[[ GIVEN INFORMATION open ]]

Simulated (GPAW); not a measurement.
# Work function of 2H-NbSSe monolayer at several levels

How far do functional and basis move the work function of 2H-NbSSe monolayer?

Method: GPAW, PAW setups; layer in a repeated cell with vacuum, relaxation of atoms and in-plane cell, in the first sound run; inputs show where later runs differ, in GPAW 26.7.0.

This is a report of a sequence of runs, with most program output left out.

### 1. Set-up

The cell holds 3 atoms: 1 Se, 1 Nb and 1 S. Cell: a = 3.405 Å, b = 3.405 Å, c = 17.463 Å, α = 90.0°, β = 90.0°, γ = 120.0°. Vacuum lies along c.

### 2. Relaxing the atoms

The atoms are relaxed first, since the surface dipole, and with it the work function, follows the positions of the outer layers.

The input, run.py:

[[ GIVEN INFORMATION closed ]]

- [WORK ITEM] Copy out the entries above without altering a single character.

- [SOLUTION]
Simulated (GPAW); not a measurement.
# Work function of 2H-NbSSe monolayer at several levels

How far do functional and basis move the work function of 2H-NbSSe monolayer?

Method: GPAW, PAW setups; layer in a repeated cell with vacuum, relaxation of atoms and in-plane cell, in the first sound run; inputs show where later runs differ, in GPAW 26.7.0.

This is a report of a sequence of runs, with most program output left out.

### 1. Set-up

The cell holds 3 atoms: 1 Se, 1 Nb and 1 S. Cell: a = 3.405 Å, b = 3.405 Å, c = 17.463 Å, α = 90.0°, β = 90.0°, γ = 120.0°. Vacuum lies along c.

### 2. Relaxing the atoms

The atoms are relaxed first, since the surface dipole, and with it the work function, follows the positions of the outer layers.

The input, run.py:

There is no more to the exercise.